-- Data for analysis follows --

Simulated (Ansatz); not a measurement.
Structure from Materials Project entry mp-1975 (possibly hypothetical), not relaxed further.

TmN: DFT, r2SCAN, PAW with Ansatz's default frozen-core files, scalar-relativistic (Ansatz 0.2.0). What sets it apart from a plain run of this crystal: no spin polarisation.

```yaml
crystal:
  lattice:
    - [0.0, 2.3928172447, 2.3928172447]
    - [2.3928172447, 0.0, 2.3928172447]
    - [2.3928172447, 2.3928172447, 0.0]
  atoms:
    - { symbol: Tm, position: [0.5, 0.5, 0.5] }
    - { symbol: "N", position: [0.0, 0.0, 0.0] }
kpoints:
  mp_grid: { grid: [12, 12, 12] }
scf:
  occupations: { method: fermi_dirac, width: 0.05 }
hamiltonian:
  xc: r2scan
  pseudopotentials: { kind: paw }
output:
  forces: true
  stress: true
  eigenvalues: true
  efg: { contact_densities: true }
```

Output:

-- Data for analysis concluded --

• [Assignment]
Quote the records from their first line to the line with "Structure from Materials", inclusive, without adding or dropping anything.

• [Exercise output]
Simulated (Ansatz); not a measurement.
Structure from Materials Project entry mp-1975 (possibly hypothetical), not relaxed further.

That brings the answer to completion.